▶ [Work task] Transcribe every record exactly as it appears.

▶ [Supplied data]
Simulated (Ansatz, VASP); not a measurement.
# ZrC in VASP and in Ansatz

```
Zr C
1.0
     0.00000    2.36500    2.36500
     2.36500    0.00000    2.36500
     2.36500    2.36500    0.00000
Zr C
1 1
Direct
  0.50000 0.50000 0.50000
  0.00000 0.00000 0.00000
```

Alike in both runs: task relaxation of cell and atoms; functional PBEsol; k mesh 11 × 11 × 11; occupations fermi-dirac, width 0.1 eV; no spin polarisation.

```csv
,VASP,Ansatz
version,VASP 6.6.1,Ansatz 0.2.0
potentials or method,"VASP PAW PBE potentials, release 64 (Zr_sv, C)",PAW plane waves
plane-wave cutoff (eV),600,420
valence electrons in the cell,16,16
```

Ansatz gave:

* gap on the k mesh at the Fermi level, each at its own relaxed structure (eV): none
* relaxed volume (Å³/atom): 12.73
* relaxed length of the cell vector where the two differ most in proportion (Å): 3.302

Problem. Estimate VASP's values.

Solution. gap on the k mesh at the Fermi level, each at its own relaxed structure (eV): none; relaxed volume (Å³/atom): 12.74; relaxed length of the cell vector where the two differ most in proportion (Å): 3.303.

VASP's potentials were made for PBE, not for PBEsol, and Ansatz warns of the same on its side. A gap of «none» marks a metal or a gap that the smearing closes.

▶ [Answer space]
Simulated (Ansatz, VASP); not a measurement.
# ZrC in VASP and in Ansatz

```
Zr C
1.0
     0.00000    2.36500    2.36500
     2.36500    0.00000    2.36500
     2.36500    2.36500    0.00000
Zr C
1 1
Direct
  0.50000 0.50000 0.50000
  0.00000 0.00000 0.00000
```

Alike in both runs: task relaxation of cell and atoms; functional PBEsol; k mesh 11 × 11 × 11; occupations fermi-dirac, width 0.1 eV; no spin polarisation.

```csv
,VASP,Ansatz
version,VASP 6.6.1,Ansatz 0.2.0
potentials or method,"VASP PAW PBE potentials, release 64 (Zr_sv, C)",PAW plane waves
plane-wave cutoff (eV),600,420
valence electrons in the cell,16,16
```

Ansatz gave:

* gap on the k mesh at the Fermi level, each at its own relaxed structure (eV): none
* relaxed volume (Å³/atom): 12.73
* relaxed length of the cell vector where the two differ most in proportion (Å): 3.302

Problem. Estimate VASP's values.

Solution. gap on the k mesh at the Fermi level, each at its own relaxed structure (eV): none; relaxed volume (Å³/atom): 12.74; relaxed length of the cell vector where the two differ most in proportion (Å): 3.303.

VASP's potentials were made for PBE, not for PBEsol, and Ansatz warns of the same on its side. A gap of «none» marks a metal or a gap that the smearing closes.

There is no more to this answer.